=== Record excerpts ===
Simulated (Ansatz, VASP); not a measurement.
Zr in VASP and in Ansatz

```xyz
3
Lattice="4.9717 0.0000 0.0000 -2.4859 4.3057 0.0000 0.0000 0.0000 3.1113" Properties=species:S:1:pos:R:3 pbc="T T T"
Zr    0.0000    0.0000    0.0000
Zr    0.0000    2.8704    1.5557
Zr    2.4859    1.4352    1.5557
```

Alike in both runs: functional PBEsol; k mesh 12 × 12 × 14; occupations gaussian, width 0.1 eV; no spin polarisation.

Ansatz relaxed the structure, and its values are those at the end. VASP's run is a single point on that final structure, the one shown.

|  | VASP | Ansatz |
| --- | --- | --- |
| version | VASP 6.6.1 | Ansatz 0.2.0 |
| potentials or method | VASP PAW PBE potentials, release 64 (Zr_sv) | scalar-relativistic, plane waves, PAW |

=== Work task ===
Transcribe the records from their first line. Stop after the line with "Ansatz 0.2.0 |", including it.

=== Written reply ===
Simulated (Ansatz, VASP); not a measurement.
Zr in VASP and in Ansatz

```xyz
3
Lattice="4.9717 0.0000 0.0000 -2.4859 4.3057 0.0000 0.0000 0.0000 3.1113" Properties=species:S:1:pos:R:3 pbc="T T T"
Zr    0.0000    0.0000    0.0000
Zr    0.0000    2.8704    1.5557
Zr    2.4859    1.4352    1.5557
```

Alike in both runs: functional PBEsol; k mesh 12 × 12 × 14; occupations gaussian, width 0.1 eV; no spin polarisation.

Ansatz relaxed the structure, and its values are those at the end. VASP's run is a single point on that final structure, the one shown.

|  | VASP | Ansatz |
| --- | --- | --- |
| version | VASP 6.6.1 | Ansatz 0.2.0 |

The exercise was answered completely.